WORK TASK: Return the records exactly, from the first line through the "So far, transmission" line.

____________

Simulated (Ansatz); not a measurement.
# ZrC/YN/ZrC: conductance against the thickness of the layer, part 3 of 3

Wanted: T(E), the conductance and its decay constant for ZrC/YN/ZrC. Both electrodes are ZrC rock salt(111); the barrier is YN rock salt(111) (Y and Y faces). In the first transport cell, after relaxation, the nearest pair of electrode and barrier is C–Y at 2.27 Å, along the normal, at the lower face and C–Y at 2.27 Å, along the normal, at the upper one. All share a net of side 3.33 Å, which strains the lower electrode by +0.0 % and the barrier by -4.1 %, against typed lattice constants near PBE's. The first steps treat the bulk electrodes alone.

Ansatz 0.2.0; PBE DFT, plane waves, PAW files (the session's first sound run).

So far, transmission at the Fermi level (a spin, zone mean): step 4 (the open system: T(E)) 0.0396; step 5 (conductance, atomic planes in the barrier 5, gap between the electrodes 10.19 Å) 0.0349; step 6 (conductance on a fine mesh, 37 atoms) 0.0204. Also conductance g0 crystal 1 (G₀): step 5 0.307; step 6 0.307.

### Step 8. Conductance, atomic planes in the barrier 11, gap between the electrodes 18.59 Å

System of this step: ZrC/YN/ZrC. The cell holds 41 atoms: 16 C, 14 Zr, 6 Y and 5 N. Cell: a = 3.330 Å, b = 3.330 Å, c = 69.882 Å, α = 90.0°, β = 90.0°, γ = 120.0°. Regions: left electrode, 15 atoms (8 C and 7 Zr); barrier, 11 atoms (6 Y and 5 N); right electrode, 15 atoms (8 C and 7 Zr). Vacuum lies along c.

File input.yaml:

____________

RESULT:
Simulated (Ansatz); not a measurement.
# ZrC/YN/ZrC: conductance against the thickness of the layer, part 3 of 3

Wanted: T(E), the conductance and its decay constant for ZrC/YN/ZrC. Both electrodes are ZrC rock salt(111); the barrier is YN rock salt(111) (Y and Y faces). In the first transport cell, after relaxation, the nearest pair of electrode and barrier is C–Y at 2.27 Å, along the normal, at the lower face and C–Y at 2.27 Å, along the normal, at the upper one. All share a net of side 3.33 Å, which strains the lower electrode by +0.0 % and the barrier by -4.1 %, against typed lattice constants near PBE's. The first steps treat the bulk electrodes alone.

Ansatz 0.2.0; PBE DFT, plane waves, PAW files (the session's first sound run).

So far, transmission at the Fermi level (a spin, zone mean): step 4 (the open system: T(E)) 0.0396; step 5 (conductance, atomic planes in the barrier 5, gap between the electrodes 10.19 Å) 0.0349; step 6 (conductance on a fine mesh, 37 atoms) 0.0204. Also conductance g0 crystal 1 (G₀): step 5 0.307; step 6 0.307.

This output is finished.